◆ Work order: Without omitting anything, copy the data exactly.

=== Section Start ===

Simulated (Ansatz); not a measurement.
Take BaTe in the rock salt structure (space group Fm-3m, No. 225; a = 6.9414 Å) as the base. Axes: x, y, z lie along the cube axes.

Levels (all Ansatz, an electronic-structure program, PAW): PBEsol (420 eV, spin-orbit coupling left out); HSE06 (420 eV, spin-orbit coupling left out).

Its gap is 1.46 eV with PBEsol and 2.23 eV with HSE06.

=== Section End ===

◆ Exercise output:
Simulated (Ansatz); not a measurement.
Take BaTe in the rock salt structure (space group Fm-3m, No. 225; a = 6.9414 Å) as the base. Axes: x, y, z lie along the cube axes.

Levels (all Ansatz, an electronic-structure program, PAW): PBEsol (420 eV, spin-orbit coupling left out); HSE06 (420 eV, spin-orbit coupling left out).

Its gap is 1.46 eV with PBEsol and 2.23 eV with HSE06.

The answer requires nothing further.